▸ Data section
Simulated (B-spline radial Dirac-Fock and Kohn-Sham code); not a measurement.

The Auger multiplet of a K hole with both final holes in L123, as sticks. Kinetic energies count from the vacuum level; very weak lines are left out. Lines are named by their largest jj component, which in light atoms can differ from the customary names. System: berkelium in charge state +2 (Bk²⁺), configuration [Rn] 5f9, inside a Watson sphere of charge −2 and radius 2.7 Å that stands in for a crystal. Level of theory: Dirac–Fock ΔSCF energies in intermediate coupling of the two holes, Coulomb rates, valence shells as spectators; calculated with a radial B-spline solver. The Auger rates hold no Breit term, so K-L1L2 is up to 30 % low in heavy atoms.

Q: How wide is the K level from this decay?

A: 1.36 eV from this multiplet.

▸ Work order
An unaltered transcription of all the data above is needed.

▸ Solution
Simulated (B-spline radial Dirac-Fock and Kohn-Sham code); not a measurement.

The Auger multiplet of a K hole with both final holes in L123, as sticks. Kinetic energies count from the vacuum level; very weak lines are left out. Lines are named by their largest jj component, which in light atoms can differ from the customary names. System: berkelium in charge state +2 (Bk²⁺), configuration [Rn] 5f9, inside a Watson sphere of charge −2 and radius 2.7 Å that stands in for a crystal. Level of theory: Dirac–Fock ΔSCF energies in intermediate coupling of the two holes, Coulomb rates, valence shells as spectators; calculated with a radial B-spline solver. The Auger rates hold no Breit term, so K-L1L2 is up to 30 % low in heavy atoms.

Q: How wide is the K level from this decay?

A: 1.36 eV from this multiplet.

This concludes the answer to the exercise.